Only one stretch of the listing below is wanted. Give it again exactly, from the line with "A self-consistent run" through the line with "### 1. Starting point".

------ Dataset excerpts
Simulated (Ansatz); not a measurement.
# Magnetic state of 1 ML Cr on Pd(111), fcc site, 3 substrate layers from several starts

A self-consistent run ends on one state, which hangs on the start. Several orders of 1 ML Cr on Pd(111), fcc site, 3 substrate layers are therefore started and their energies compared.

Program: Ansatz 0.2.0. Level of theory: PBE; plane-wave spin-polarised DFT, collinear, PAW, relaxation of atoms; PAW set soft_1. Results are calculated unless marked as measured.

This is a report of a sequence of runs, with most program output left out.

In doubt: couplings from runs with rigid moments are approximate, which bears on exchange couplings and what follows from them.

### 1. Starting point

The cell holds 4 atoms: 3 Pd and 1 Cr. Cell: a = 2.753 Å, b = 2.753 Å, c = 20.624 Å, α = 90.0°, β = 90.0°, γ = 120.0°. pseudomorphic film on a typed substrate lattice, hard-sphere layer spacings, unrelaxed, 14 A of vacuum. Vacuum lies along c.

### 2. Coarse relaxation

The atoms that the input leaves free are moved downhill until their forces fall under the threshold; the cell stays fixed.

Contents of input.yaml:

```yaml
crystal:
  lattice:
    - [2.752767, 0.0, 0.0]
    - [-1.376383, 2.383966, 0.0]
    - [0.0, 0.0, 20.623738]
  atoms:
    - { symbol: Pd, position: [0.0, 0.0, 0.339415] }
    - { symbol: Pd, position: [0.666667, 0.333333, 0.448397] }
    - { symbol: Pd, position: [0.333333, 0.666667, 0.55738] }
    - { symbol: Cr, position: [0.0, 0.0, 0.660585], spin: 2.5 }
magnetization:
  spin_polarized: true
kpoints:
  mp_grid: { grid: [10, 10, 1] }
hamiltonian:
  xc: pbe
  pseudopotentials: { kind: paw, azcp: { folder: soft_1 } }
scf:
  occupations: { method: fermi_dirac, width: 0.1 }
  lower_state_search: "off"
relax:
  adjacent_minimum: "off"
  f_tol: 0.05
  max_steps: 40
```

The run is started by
------------

» **Your response**
A self-consistent run ends on one state, which hangs on the start. Several orders of 1 ML Cr on Pd(111), fcc site, 3 substrate layers are therefore started and their energies compared.

Program: Ansatz 0.2.0. Level of theory: PBE; plane-wave spin-polarised DFT, collinear, PAW, relaxation of atoms; PAW set soft_1. Results are calculated unless marked as measured.

This is a report of a sequence of runs, with most program output left out.

In doubt: couplings from runs with rigid moments are approximate, which bears on exchange couplings and what follows from them.

### 1. Starting point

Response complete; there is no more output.